== == ==

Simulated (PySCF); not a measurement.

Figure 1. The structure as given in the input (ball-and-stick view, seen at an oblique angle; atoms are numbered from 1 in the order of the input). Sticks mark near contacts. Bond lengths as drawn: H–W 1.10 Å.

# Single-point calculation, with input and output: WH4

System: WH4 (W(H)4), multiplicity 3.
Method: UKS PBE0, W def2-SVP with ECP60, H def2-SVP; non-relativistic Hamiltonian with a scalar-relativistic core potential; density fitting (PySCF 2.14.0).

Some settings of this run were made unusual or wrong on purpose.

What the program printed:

== == ==

Action item: Begin with the top line of the material and go as far as the line with "Some settings of". Set down those lines exactly, both ends included, and nothing more.

Task result:
Simulated (PySCF); not a measurement.

Figure 1. The structure as given in the input (ball-and-stick view, seen at an oblique angle; atoms are numbered from 1 in the order of the input). Sticks mark near contacts. Bond lengths as drawn: H–W 1.10 Å.

# Single-point calculation, with input and output: WH4

System: WH4 (W(H)4), multiplicity 3.
Method: UKS PBE0, W def2-SVP with ECP60, H def2-SVP; non-relativistic Hamiltonian with a scalar-relativistic core potential; density fitting (PySCF 2.14.0).

Some settings of this run were made unusual or wrong on purpose.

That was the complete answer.